(Task item): Of the entries below, restate word for word only the section that runs from the line with "Aim: the bands" to the line with "GPAW, with its", counting both ends.

(Data excerpts):
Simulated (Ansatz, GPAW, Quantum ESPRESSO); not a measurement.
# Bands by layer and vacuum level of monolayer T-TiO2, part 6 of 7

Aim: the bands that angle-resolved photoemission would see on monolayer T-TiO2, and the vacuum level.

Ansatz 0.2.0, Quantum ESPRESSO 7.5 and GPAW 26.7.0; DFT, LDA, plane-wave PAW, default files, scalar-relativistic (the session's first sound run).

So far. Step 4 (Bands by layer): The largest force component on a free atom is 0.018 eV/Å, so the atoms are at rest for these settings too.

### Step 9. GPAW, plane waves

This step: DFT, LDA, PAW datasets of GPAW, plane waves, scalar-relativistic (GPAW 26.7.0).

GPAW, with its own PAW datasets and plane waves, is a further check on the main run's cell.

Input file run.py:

(Task output):
Aim: the bands that angle-resolved photoemission would see on monolayer T-TiO2, and the vacuum level.

Ansatz 0.2.0, Quantum ESPRESSO 7.5 and GPAW 26.7.0; DFT, LDA, plane-wave PAW, default files, scalar-relativistic (the session's first sound run).

So far. Step 4 (Bands by layer): The largest force component on a free atom is 0.018 eV/Å, so the atoms are at rest for these settings too.

### Step 9. GPAW, plane waves

This step: DFT, LDA, PAW datasets of GPAW, plane waves, scalar-relativistic (GPAW 26.7.0).

GPAW, with its own PAW datasets and plane waves, is a further check on the main run's cell.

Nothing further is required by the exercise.